Requirement: Give every line of the records exactly, please, from the first up to and including the one containing "C7H3F5 has 15".

Data section:
──────────────────────────────
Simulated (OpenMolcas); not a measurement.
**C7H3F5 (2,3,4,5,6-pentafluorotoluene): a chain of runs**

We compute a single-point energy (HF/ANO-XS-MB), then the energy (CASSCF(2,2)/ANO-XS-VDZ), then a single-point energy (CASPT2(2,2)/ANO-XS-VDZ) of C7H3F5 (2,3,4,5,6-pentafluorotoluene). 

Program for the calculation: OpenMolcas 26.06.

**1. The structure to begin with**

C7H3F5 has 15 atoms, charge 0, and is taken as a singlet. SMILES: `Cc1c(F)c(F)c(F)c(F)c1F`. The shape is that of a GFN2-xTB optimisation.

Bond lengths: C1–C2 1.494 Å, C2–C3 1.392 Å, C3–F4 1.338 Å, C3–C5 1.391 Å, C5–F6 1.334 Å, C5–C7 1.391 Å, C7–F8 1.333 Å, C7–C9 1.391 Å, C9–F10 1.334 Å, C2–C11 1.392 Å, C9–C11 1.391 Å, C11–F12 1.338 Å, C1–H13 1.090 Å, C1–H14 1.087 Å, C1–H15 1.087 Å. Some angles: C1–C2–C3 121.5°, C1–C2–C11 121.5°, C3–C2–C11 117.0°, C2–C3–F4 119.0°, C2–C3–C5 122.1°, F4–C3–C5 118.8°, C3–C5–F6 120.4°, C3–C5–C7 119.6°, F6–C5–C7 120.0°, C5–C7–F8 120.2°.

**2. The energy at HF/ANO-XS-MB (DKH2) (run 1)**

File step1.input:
──────────────────────────────

Task result:
Simulated (OpenMolcas); not a measurement.
**C7H3F5 (2,3,4,5,6-pentafluorotoluene): a chain of runs**

We compute a single-point energy (HF/ANO-XS-MB), then the energy (CASSCF(2,2)/ANO-XS-VDZ), then a single-point energy (CASPT2(2,2)/ANO-XS-VDZ) of C7H3F5 (2,3,4,5,6-pentafluorotoluene). 

Program for the calculation: OpenMolcas 26.06.

**1. The structure to begin with**

C7H3F5 has 15 atoms, charge 0, and is taken as a singlet. SMILES: `Cc1c(F)c(F)c(F)c(F)c1F`. The shape is that of a GFN2-xTB optimisation.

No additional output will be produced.